> **DATA RECORDS**:
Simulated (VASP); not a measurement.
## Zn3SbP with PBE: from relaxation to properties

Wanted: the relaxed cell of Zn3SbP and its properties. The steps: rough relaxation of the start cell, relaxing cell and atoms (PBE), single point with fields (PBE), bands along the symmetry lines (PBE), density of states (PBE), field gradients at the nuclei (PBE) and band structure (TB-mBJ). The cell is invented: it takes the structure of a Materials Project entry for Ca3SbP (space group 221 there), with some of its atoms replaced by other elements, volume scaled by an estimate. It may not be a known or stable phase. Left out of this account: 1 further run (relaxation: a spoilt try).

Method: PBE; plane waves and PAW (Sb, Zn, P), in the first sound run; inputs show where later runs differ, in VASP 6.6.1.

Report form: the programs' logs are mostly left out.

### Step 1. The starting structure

> **WORK ITEM**:
Take the listing above and write it out again exactly.

> **TASK SOLUTION**:
Simulated (VASP); not a measurement.
## Zn3SbP with PBE: from relaxation to properties

Wanted: the relaxed cell of Zn3SbP and its properties. The steps: rough relaxation of the start cell, relaxing cell and atoms (PBE), single point with fields (PBE), bands along the symmetry lines (PBE), density of states (PBE), field gradients at the nuclei (PBE) and band structure (TB-mBJ). The cell is invented: it takes the structure of a Materials Project entry for Ca3SbP (space group 221 there), with some of its atoms replaced by other elements, volume scaled by an estimate. It may not be a known or stable phase. Left out of this account: 1 further run (relaxation: a spoilt try).

Method: PBE; plane waves and PAW (Sb, Zn, P), in the first sound run; inputs show where later runs differ, in VASP 6.6.1.

Report form: the programs' logs are mostly left out.

### Step 1. The starting structure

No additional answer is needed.